* Required action *
Transcribe the records word for word, leaving nothing out.

-- Listed entries follows --
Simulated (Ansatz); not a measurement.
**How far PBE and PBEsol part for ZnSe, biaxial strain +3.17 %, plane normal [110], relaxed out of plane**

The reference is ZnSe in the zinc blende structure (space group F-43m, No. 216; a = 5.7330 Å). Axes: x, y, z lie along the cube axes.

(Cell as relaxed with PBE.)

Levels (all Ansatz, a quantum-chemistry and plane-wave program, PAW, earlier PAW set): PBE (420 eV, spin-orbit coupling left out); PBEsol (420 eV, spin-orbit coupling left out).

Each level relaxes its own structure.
-- Listed entries concluded --

* Task result *
Simulated (Ansatz); not a measurement.
**How far PBE and PBEsol part for ZnSe, biaxial strain +3.17 %, plane normal [110], relaxed out of plane**

The reference is ZnSe in the zinc blende structure (space group F-43m, No. 216; a = 5.7330 Å). Axes: x, y, z lie along the cube axes.

(Cell as relaxed with PBE.)

Levels (all Ansatz, a quantum-chemistry and plane-wave program, PAW, earlier PAW set): PBE (420 eV, spin-orbit coupling left out); PBEsol (420 eV, spin-orbit coupling left out).

Each level relaxes its own structure.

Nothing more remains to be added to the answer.